= = =

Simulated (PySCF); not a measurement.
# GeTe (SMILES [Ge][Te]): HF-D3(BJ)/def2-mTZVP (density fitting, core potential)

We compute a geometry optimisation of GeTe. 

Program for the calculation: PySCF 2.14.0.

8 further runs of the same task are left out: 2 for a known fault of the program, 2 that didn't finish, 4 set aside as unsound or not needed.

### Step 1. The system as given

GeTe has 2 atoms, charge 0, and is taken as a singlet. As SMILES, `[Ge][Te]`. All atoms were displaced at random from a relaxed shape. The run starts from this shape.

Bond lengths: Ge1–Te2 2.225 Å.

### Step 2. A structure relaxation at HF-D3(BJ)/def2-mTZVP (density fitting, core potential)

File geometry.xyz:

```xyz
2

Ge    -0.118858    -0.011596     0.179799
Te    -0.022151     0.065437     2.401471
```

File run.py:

= = =

**EXERCISE:**
Exactly as written, output the material once more.

**WRITTEN RESPONSE:**
Simulated (PySCF); not a measurement.
# GeTe (SMILES [Ge][Te]): HF-D3(BJ)/def2-mTZVP (density fitting, core potential)

We compute a geometry optimisation of GeTe. 

Program for the calculation: PySCF 2.14.0.

8 further runs of the same task are left out: 2 for a known fault of the program, 2 that didn't finish, 4 set aside as unsound or not needed.

### Step 1. The system as given

GeTe has 2 atoms, charge 0, and is taken as a singlet. As SMILES, `[Ge][Te]`. All atoms were displaced at random from a relaxed shape. The run starts from this shape.

Bond lengths: Ge1–Te2 2.225 Å.

### Step 2. A structure relaxation at HF-D3(BJ)/def2-mTZVP (density fitting, core potential)

File geometry.xyz:

```xyz
2

Ge    -0.118858    -0.011596     0.179799
Te    -0.022151     0.065437     2.401471
```

File run.py:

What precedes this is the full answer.